WORK ITEM » Return the lines from the start of the data through the line with "-10 | -9 | +0.2 |". Include both of those lines and no others.

DATASET »
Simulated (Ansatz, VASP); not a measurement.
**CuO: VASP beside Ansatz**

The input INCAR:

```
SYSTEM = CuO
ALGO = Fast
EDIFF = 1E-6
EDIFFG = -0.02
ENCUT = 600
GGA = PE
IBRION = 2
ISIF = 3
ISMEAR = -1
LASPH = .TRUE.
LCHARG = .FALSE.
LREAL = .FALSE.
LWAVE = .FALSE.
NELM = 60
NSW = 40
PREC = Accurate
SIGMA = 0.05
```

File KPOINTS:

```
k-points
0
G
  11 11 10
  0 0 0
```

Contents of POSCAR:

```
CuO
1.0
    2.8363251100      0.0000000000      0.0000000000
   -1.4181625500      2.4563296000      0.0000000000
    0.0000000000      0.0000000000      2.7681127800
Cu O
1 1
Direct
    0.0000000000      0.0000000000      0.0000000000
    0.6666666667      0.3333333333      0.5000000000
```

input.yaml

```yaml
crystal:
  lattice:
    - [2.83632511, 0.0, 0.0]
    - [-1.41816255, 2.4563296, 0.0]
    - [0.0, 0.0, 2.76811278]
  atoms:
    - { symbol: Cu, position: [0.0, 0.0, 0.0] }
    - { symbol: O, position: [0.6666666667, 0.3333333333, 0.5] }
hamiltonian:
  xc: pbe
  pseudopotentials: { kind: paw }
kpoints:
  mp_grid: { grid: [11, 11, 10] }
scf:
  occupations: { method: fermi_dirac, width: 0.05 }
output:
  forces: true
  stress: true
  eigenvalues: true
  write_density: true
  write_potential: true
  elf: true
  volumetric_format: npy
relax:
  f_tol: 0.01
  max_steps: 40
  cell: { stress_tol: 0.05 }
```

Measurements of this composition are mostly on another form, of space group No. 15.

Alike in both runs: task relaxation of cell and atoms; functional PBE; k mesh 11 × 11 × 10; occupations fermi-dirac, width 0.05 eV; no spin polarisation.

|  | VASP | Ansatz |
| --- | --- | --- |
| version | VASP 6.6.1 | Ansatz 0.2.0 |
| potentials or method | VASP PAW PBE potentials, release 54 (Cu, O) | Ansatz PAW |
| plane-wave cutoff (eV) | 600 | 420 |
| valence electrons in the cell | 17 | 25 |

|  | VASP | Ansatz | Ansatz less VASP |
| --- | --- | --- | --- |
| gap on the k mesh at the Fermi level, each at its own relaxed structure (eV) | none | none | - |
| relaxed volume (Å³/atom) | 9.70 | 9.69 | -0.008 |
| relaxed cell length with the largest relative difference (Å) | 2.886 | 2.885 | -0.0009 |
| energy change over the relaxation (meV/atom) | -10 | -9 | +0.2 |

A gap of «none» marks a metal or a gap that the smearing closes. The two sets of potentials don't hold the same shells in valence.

YOUR SOLUTION »
Simulated (Ansatz, VASP); not a measurement.
**CuO: VASP beside Ansatz**

The input INCAR:

```
SYSTEM = CuO
ALGO = Fast
EDIFF = 1E-6
EDIFFG = -0.02
ENCUT = 600
GGA = PE
IBRION = 2
ISIF = 3
ISMEAR = -1
LASPH = .TRUE.
LCHARG = .FALSE.
LREAL = .FALSE.
LWAVE = .FALSE.
NELM = 60
NSW = 40
PREC = Accurate
SIGMA = 0.05
```

File KPOINTS:

```
k-points
0
G
  11 11 10
  0 0 0
```

Contents of POSCAR:

```
CuO
1.0
    2.8363251100      0.0000000000      0.0000000000
   -1.4181625500      2.4563296000      0.0000000000
    0.0000000000      0.0000000000      2.7681127800
Cu O
1 1
Direct
    0.0000000000      0.0000000000      0.0000000000
    0.6666666667      0.3333333333      0.5000000000
```

input.yaml

```yaml
crystal:
  lattice:
    - [2.83632511, 0.0, 0.0]
    - [-1.41816255, 2.4563296, 0.0]
    - [0.0, 0.0, 2.76811278]
  atoms:
    - { symbol: Cu, position: [0.0, 0.0, 0.0] }
    - { symbol: O, position: [0.6666666667, 0.3333333333, 0.5] }
hamiltonian:
  xc: pbe
  pseudopotentials: { kind: paw }
kpoints:
  mp_grid: { grid: [11, 11, 10] }
scf:
  occupations: { method: fermi_dirac, width: 0.05 }
output:
  forces: true
  stress: true
  eigenvalues: true
  write_density: true
  write_potential: true
  elf: true
  volumetric_format: npy
relax:
  f_tol: 0.01
  max_steps: 40
  cell: { stress_tol: 0.05 }
```

Measurements of this composition are mostly on another form, of space group No. 15.

Alike in both runs: task relaxation of cell and atoms; functional PBE; k mesh 11 × 11 × 10; occupations fermi-dirac, width 0.05 eV; no spin polarisation.

|  | VASP | Ansatz |
| --- | --- | --- |
| version | VASP 6.6.1 | Ansatz 0.2.0 |
| potentials or method | VASP PAW PBE potentials, release 54 (Cu, O) | Ansatz PAW |
| plane-wave cutoff (eV) | 600 | 420 |
| valence electrons in the cell | 17 | 25 |

|  | VASP | Ansatz | Ansatz less VASP |
| --- | --- | --- | --- |
| gap on the k mesh at the Fermi level, each at its own relaxed structure (eV) | none | none | - |
| relaxed volume (Å³/atom) | 9.70 | 9.69 | -0.008 |
| relaxed cell length with the largest relative difference (Å) | 2.886 | 2.885 | -0.0009 |
| energy change over the relaxation (meV/atom) | -10 | -9 | +0.2 |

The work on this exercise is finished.